- [Required action] The lines from the top of the records below through the one containing "The intensity has" are to be transcribed exactly, and nothing else is to be added.

== == ==

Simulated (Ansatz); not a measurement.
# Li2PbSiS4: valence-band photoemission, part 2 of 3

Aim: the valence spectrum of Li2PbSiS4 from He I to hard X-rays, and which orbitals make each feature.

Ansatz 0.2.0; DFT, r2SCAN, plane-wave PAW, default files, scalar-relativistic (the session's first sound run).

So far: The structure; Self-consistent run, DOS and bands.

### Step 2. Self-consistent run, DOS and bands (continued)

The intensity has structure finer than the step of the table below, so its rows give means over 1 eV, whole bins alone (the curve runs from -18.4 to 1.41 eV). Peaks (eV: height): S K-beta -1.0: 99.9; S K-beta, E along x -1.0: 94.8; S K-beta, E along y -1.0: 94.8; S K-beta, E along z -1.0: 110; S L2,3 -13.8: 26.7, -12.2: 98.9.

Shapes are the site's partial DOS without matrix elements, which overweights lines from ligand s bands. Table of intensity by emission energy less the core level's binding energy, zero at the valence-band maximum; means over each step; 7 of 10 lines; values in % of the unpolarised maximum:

== == ==

- [Task response]
Simulated (Ansatz); not a measurement.
# Li2PbSiS4: valence-band photoemission, part 2 of 3

Aim: the valence spectrum of Li2PbSiS4 from He I to hard X-rays, and which orbitals make each feature.

Ansatz 0.2.0; DFT, r2SCAN, plane-wave PAW, default files, scalar-relativistic (the session's first sound run).

So far: The structure; Self-consistent run, DOS and bands.

### Step 2. Self-consistent run, DOS and bands (continued)

The intensity has structure finer than the step of the table below, so its rows give means over 1 eV, whole bins alone (the curve runs from -18.4 to 1.41 eV). Peaks (eV: height): S K-beta -1.0: 99.9; S K-beta, E along x -1.0: 94.8; S K-beta, E along y -1.0: 94.8; S K-beta, E along z -1.0: 110; S L2,3 -13.8: 26.7, -12.2: 98.9.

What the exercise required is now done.